RECORD EXTRACTS
_ _ _ _ _
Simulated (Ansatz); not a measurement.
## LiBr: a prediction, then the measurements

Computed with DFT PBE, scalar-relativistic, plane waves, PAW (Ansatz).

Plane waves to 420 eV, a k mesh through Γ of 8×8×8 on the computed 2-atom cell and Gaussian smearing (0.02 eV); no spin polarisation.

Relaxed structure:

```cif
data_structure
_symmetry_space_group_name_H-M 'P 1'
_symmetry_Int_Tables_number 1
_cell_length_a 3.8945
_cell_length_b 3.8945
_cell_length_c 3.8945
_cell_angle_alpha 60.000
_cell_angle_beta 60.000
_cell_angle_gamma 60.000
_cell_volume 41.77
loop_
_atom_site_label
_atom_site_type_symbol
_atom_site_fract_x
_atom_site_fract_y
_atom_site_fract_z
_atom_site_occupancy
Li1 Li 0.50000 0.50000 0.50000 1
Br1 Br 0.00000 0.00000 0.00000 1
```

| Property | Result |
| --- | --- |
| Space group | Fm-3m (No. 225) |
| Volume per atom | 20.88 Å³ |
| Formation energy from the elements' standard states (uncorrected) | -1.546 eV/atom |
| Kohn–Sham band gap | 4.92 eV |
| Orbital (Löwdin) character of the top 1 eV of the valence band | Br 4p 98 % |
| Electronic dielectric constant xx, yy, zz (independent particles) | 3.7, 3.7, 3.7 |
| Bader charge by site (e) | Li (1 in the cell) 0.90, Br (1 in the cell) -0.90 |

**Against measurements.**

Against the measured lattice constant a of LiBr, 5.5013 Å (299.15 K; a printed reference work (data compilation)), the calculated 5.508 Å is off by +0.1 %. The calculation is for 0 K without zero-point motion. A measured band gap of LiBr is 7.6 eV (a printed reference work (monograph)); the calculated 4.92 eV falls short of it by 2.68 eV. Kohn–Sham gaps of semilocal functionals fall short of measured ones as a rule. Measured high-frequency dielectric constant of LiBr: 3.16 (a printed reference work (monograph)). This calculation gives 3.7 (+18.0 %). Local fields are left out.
_ _ _ _ _

WORK REQUEST
Return a word-for-word copy of the lines above from the one holding "## LiBr: a prediction, then the measurements" through the one holding "cell) -0.90 |", with both of them included and nothing besides.

WRITTEN ANSWER
## LiBr: a prediction, then the measurements

Computed with DFT PBE, scalar-relativistic, plane waves, PAW (Ansatz).

Plane waves to 420 eV, a k mesh through Γ of 8×8×8 on the computed 2-atom cell and Gaussian smearing (0.02 eV); no spin polarisation.

Relaxed structure:

```cif
data_structure
_symmetry_space_group_name_H-M 'P 1'
_symmetry_Int_Tables_number 1
_cell_length_a 3.8945
_cell_length_b 3.8945
_cell_length_c 3.8945
_cell_angle_alpha 60.000
_cell_angle_beta 60.000
_cell_angle_gamma 60.000
_cell_volume 41.77
loop_
_atom_site_label
_atom_site_type_symbol
_atom_site_fract_x
_atom_site_fract_y
_atom_site_fract_z
_atom_site_occupancy
Li1 Li 0.50000 0.50000 0.50000 1
Br1 Br 0.00000 0.00000 0.00000 1
```

| Property | Result |
| --- | --- |
| Space group | Fm-3m (No. 225) |
| Volume per atom | 20.88 Å³ |
| Formation energy from the elements' standard states (uncorrected) | -1.546 eV/atom |
| Kohn–Sham band gap | 4.92 eV |
| Orbital (Löwdin) character of the top 1 eV of the valence band | Br 4p 98 % |
| Electronic dielectric constant xx, yy, zz (independent particles) | 3.7, 3.7, 3.7 |
| Bader charge by site (e) | Li (1 in the cell) 0.90, Br (1 in the cell) -0.90 |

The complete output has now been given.